• [WORK ITEM] Please copy out the entries below exactly, beginning with the line that contains "in the cell)." and ending with the line that contains "The structure was", and include nothing outside that span.

• [RECORD SET]
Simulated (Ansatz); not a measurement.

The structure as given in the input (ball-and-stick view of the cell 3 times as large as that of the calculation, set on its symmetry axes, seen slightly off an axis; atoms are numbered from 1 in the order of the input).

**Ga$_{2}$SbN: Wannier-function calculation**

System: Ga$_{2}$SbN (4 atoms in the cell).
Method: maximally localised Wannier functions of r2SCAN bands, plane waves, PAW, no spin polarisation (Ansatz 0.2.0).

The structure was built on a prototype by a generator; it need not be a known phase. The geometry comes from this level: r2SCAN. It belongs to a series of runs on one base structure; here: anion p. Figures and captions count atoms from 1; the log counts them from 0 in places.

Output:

• [RESPONSE]
System: Ga$_{2}$SbN (4 atoms in the cell).
Method: maximally localised Wannier functions of r2SCAN bands, plane waves, PAW, no spin polarisation (Ansatz 0.2.0).

The structure was built on a prototype by a generator; it need not be a known phase. The geometry comes from this level: r2SCAN. It belongs to a series of runs on one base structure; here: anion p. Figures and captions count atoms from 1; the log counts them from 0 in places.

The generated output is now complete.